| Work task |
The full listing must be reproduced exactly as given.

| Information shown |
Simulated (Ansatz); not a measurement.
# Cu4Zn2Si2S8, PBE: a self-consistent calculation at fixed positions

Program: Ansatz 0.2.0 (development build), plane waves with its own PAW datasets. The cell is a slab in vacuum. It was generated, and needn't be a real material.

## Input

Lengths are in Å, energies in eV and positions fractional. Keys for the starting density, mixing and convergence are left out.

| Expected answer |
Simulated (Ansatz); not a measurement.
# Cu4Zn2Si2S8, PBE: a self-consistent calculation at fixed positions

Program: Ansatz 0.2.0 (development build), plane waves with its own PAW datasets. The cell is a slab in vacuum. It was generated, and needn't be a real material.

## Input

Lengths are in Å, energies in eV and positions fractional. Keys for the starting density, mixing and convergence are left out.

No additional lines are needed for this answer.